# EXTRACTED ENTRIES
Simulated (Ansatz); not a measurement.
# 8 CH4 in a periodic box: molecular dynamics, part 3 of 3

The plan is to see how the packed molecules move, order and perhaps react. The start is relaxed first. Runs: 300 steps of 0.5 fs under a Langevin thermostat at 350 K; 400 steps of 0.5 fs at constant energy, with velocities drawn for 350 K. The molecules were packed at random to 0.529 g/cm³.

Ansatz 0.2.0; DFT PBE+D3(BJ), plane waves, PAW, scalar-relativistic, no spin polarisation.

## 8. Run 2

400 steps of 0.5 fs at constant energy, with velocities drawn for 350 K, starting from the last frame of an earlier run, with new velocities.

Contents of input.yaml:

# WORK TASK
Only an exact transcription of all the entries will do.

# ANSWER SECTION
Simulated (Ansatz); not a measurement.
# 8 CH4 in a periodic box: molecular dynamics, part 3 of 3

The plan is to see how the packed molecules move, order and perhaps react. The start is relaxed first. Runs: 300 steps of 0.5 fs under a Langevin thermostat at 350 K; 400 steps of 0.5 fs at constant energy, with velocities drawn for 350 K. The molecules were packed at random to 0.529 g/cm³.

Ansatz 0.2.0; DFT PBE+D3(BJ), plane waves, PAW, scalar-relativistic, no spin polarisation.

## 8. Run 2

400 steps of 0.5 fs at constant energy, with velocities drawn for 350 K, starting from the last frame of an earlier run, with new velocities.

Contents of input.yaml:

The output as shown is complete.